[Data listing]
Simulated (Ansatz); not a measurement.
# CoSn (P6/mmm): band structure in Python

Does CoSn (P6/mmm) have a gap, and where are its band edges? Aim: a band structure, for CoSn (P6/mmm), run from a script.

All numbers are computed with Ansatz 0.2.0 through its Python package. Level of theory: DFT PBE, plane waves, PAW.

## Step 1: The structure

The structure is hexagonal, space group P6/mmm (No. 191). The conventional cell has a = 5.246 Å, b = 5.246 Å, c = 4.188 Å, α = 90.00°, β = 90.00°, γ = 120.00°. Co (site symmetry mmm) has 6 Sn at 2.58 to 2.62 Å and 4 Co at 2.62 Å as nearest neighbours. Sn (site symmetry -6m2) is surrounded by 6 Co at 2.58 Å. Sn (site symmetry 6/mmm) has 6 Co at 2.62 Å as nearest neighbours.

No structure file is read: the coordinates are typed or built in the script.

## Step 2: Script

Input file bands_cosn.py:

[Assigned task] Within the material above, extract exactly the lines that start at the line containing "All numbers are" and stop after the line containing "The structure is", and only those.

[Response box]
All numbers are computed with Ansatz 0.2.0 through its Python package. Level of theory: DFT PBE, plane waves, PAW.

## Step 1: The structure

The structure is hexagonal, space group P6/mmm (No. 191). The conventional cell has a = 5.246 Å, b = 5.246 Å, c = 4.188 Å, α = 90.00°, β = 90.00°, γ = 120.00°. Co (site symmetry mmm) has 6 Sn at 2.58 to 2.62 Å and 4 Co at 2.62 Å as nearest neighbours. Sn (site symmetry -6m2) is surrounded by 6 Co at 2.58 Å. Sn (site symmetry 6/mmm) has 6 Co at 2.62 Å as nearest neighbours.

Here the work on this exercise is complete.